Source material
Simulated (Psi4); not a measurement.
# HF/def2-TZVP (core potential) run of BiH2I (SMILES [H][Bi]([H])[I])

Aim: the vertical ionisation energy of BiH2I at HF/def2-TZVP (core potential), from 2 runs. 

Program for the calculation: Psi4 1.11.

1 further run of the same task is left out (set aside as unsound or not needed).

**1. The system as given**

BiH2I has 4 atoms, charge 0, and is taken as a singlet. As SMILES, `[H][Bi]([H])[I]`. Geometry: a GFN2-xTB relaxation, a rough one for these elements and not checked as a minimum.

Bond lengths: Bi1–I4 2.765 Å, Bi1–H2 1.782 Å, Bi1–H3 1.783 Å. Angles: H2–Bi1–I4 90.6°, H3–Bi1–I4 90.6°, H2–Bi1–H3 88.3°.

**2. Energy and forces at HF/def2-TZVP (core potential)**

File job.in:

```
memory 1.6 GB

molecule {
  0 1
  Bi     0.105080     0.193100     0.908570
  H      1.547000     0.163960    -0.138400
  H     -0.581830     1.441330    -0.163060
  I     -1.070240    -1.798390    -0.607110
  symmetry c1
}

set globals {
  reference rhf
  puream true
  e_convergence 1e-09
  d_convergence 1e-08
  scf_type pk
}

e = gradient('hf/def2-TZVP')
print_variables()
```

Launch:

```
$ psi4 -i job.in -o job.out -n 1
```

Brief
Leaving every word in place, output the whole listing above.

Reply
Simulated (Psi4); not a measurement.
# HF/def2-TZVP (core potential) run of BiH2I (SMILES [H][Bi]([H])[I])

Aim: the vertical ionisation energy of BiH2I at HF/def2-TZVP (core potential), from 2 runs. 

Program for the calculation: Psi4 1.11.

1 further run of the same task is left out (set aside as unsound or not needed).

**1. The system as given**

BiH2I has 4 atoms, charge 0, and is taken as a singlet. As SMILES, `[H][Bi]([H])[I]`. Geometry: a GFN2-xTB relaxation, a rough one for these elements and not checked as a minimum.

Bond lengths: Bi1–I4 2.765 Å, Bi1–H2 1.782 Å, Bi1–H3 1.783 Å. Angles: H2–Bi1–I4 90.6°, H3–Bi1–I4 90.6°, H2–Bi1–H3 88.3°.

**2. Energy and forces at HF/def2-TZVP (core potential)**

File job.in:

```
memory 1.6 GB

molecule {
  0 1
  Bi     0.105080     0.193100     0.908570
  H      1.547000     0.163960    -0.138400
  H     -0.581830     1.441330    -0.163060
  I     -1.070240    -1.798390    -0.607110
  symmetry c1
}

set globals {
  reference rhf
  puream true
  e_convergence 1e-09
  d_convergence 1e-08
  scf_type pk
}

e = gradient('hf/def2-TZVP')
print_variables()
```

Launch:

```
$ psi4 -i job.in -o job.out -n 1
```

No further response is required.